_DATA:_
************

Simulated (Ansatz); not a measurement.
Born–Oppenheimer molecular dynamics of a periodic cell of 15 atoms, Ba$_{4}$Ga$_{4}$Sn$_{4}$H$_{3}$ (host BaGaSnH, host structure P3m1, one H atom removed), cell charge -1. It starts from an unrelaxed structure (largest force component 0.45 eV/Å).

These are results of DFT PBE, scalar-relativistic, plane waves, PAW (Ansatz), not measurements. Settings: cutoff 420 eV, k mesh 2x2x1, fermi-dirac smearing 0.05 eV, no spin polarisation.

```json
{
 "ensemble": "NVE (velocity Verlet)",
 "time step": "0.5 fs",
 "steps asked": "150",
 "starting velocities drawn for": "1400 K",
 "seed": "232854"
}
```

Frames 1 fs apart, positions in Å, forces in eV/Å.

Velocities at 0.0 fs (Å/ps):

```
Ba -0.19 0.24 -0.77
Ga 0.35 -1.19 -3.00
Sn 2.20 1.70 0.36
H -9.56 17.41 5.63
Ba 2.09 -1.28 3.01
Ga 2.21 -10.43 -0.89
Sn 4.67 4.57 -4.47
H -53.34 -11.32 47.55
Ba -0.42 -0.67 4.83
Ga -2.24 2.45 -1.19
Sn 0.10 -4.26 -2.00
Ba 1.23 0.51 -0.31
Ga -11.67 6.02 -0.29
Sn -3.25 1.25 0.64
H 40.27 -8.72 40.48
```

************

_WORK TASK:_ The expected output is every record, repeated exactly.

_TASK OUTPUT:_
Simulated (Ansatz); not a measurement.
Born–Oppenheimer molecular dynamics of a periodic cell of 15 atoms, Ba$_{4}$Ga$_{4}$Sn$_{4}$H$_{3}$ (host BaGaSnH, host structure P3m1, one H atom removed), cell charge -1. It starts from an unrelaxed structure (largest force component 0.45 eV/Å).

These are results of DFT PBE, scalar-relativistic, plane waves, PAW (Ansatz), not measurements. Settings: cutoff 420 eV, k mesh 2x2x1, fermi-dirac smearing 0.05 eV, no spin polarisation.

```json
{
 "ensemble": "NVE (velocity Verlet)",
 "time step": "0.5 fs",
 "steps asked": "150",
 "starting velocities drawn for": "1400 K",
 "seed": "232854"
}
```

Frames 1 fs apart, positions in Å, forces in eV/Å.

Velocities at 0.0 fs (Å/ps):

```
Ba -0.19 0.24 -0.77
Ga 0.35 -1.19 -3.00
Sn 2.20 1.70 0.36
H -9.56 17.41 5.63
Ba 2.09 -1.28 3.01
Ga 2.21 -10.43 -0.89
Sn 4.67 4.57 -4.47
H -53.34 -11.32 47.55
Ba -0.42 -0.67 4.83
Ga -2.24 2.45 -1.19
Sn 0.10 -4.26 -2.00
Ba 1.23 0.51 -0.31
Ga -11.67 6.02 -0.29
Sn -3.25 1.25 0.64
H 40.27 -8.72 40.48
```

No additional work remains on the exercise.